• Source material:
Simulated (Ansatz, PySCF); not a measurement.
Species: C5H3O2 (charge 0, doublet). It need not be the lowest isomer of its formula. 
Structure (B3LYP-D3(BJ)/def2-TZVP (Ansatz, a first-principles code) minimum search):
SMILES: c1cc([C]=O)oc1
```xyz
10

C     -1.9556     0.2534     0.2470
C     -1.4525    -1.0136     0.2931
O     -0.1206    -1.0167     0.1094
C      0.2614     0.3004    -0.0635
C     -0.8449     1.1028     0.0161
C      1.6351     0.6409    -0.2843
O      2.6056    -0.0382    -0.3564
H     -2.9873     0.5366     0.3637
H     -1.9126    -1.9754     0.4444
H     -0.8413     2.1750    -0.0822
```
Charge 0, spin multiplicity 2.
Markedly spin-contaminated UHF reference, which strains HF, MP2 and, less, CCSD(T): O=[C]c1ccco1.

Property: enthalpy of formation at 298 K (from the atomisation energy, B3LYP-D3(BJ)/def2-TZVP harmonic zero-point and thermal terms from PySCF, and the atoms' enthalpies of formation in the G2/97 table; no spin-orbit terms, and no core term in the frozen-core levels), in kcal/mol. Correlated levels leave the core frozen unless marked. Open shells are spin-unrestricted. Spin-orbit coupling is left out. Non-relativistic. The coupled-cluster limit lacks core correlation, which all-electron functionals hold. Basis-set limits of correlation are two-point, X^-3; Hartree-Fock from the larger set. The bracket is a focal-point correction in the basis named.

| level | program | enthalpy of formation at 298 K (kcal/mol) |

• Brief:
Reproduce the material in full, keeping every line exactly as given.

• Written answer:
Simulated (Ansatz, PySCF); not a measurement.
Species: C5H3O2 (charge 0, doublet). It need not be the lowest isomer of its formula. 
Structure (B3LYP-D3(BJ)/def2-TZVP (Ansatz, a first-principles code) minimum search):
SMILES: c1cc([C]=O)oc1
```xyz
10

C     -1.9556     0.2534     0.2470
C     -1.4525    -1.0136     0.2931
O     -0.1206    -1.0167     0.1094
C      0.2614     0.3004    -0.0635
C     -0.8449     1.1028     0.0161
C      1.6351     0.6409    -0.2843
O      2.6056    -0.0382    -0.3564
H     -2.9873     0.5366     0.3637
H     -1.9126    -1.9754     0.4444
H     -0.8413     2.1750    -0.0822
```
Charge 0, spin multiplicity 2.
Markedly spin-contaminated UHF reference, which strains HF, MP2 and, less, CCSD(T): O=[C]c1ccco1.

Property: enthalpy of formation at 298 K (from the atomisation energy, B3LYP-D3(BJ)/def2-TZVP harmonic zero-point and thermal terms from PySCF, and the atoms' enthalpies of formation in the G2/97 table; no spin-orbit terms, and no core term in the frozen-core levels), in kcal/mol. Correlated levels leave the core frozen unless marked. Open shells are spin-unrestricted. Spin-orbit coupling is left out. Non-relativistic. The coupled-cluster limit lacks core correlation, which all-electron functionals hold. Basis-set limits of correlation are two-point, X^-3; Hartree-Fock from the larger set. The bracket is a focal-point correction in the basis named.

| level | program | enthalpy of formation at 298 K (kcal/mol) |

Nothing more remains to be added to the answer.